» Excerpted records:
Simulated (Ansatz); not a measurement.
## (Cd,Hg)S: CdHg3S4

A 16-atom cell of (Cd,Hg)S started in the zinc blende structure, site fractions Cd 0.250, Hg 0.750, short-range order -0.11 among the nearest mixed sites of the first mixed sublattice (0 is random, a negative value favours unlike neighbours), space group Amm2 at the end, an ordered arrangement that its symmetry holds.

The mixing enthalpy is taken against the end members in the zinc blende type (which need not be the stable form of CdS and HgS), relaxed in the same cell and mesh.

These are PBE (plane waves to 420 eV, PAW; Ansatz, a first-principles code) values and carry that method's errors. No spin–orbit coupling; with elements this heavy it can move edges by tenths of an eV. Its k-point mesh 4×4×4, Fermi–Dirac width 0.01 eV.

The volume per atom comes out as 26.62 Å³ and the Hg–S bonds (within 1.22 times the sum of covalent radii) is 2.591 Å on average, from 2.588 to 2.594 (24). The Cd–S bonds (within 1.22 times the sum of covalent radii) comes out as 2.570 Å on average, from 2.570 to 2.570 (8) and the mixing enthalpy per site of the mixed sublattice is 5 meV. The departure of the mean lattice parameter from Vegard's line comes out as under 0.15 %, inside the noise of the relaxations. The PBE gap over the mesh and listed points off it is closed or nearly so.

» Assigned task:
Write out word for word only the lines from the start of the entries down to the line with "These are PBE", please, including both ends.

» Exercise response:
Simulated (Ansatz); not a measurement.
## (Cd,Hg)S: CdHg3S4

A 16-atom cell of (Cd,Hg)S started in the zinc blende structure, site fractions Cd 0.250, Hg 0.750, short-range order -0.11 among the nearest mixed sites of the first mixed sublattice (0 is random, a negative value favours unlike neighbours), space group Amm2 at the end, an ordered arrangement that its symmetry holds.

The mixing enthalpy is taken against the end members in the zinc blende type (which need not be the stable form of CdS and HgS), relaxed in the same cell and mesh.

These are PBE (plane waves to 420 eV, PAW; Ansatz, a first-principles code) values and carry that method's errors. No spin–orbit coupling; with elements this heavy it can move edges by tenths of an eV. Its k-point mesh 4×4×4, Fermi–Dirac width 0.01 eV.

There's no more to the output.